-- RECORDS PROVIDED follows --

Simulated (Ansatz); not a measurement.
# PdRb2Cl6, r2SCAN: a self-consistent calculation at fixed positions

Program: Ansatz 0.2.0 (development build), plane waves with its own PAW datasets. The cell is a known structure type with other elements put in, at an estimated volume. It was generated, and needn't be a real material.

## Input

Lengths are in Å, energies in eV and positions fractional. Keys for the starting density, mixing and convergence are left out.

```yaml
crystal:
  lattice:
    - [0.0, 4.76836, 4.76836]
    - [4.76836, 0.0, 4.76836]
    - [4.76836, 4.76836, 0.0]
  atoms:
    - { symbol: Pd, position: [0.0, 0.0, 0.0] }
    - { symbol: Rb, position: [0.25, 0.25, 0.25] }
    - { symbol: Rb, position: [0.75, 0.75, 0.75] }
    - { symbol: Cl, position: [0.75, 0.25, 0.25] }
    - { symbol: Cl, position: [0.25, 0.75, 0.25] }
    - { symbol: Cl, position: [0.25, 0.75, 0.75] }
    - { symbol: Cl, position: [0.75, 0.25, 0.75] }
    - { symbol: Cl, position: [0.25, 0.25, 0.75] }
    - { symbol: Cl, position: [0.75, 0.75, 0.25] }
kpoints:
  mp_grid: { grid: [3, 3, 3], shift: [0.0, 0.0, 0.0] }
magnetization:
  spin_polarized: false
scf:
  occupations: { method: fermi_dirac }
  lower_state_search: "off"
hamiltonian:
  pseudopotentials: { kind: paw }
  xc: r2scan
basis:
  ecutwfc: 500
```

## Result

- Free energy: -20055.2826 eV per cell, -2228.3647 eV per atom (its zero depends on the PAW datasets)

-- RECORDS PROVIDED concluded --

» WORK ITEM
Give back the listing exactly.

» ANSWER SPACE
Simulated (Ansatz); not a measurement.
# PdRb2Cl6, r2SCAN: a self-consistent calculation at fixed positions

Program: Ansatz 0.2.0 (development build), plane waves with its own PAW datasets. The cell is a known structure type with other elements put in, at an estimated volume. It was generated, and needn't be a real material.

## Input

Lengths are in Å, energies in eV and positions fractional. Keys for the starting density, mixing and convergence are left out.

```yaml
crystal:
  lattice:
    - [0.0, 4.76836, 4.76836]
    - [4.76836, 0.0, 4.76836]
    - [4.76836, 4.76836, 0.0]
  atoms:
    - { symbol: Pd, position: [0.0, 0.0, 0.0] }
    - { symbol: Rb, position: [0.25, 0.25, 0.25] }
    - { symbol: Rb, position: [0.75, 0.75, 0.75] }
    - { symbol: Cl, position: [0.75, 0.25, 0.25] }
    - { symbol: Cl, position: [0.25, 0.75, 0.25] }
    - { symbol: Cl, position: [0.25, 0.75, 0.75] }
    - { symbol: Cl, position: [0.75, 0.25, 0.75] }
    - { symbol: Cl, position: [0.25, 0.25, 0.75] }
    - { symbol: Cl, position: [0.75, 0.75, 0.25] }
kpoints:
  mp_grid: { grid: [3, 3, 3], shift: [0.0, 0.0, 0.0] }
magnetization:
  spin_polarized: false
scf:
  occupations: { method: fermi_dirac }
  lower_state_search: "off"
hamiltonian:
  pseudopotentials: { kind: paw }
  xc: r2scan
basis:
  ecutwfc: 500
```

## Result

- Free energy: -20055.2826 eV per cell, -2228.3647 eV per atom (its zero depends on the PAW datasets)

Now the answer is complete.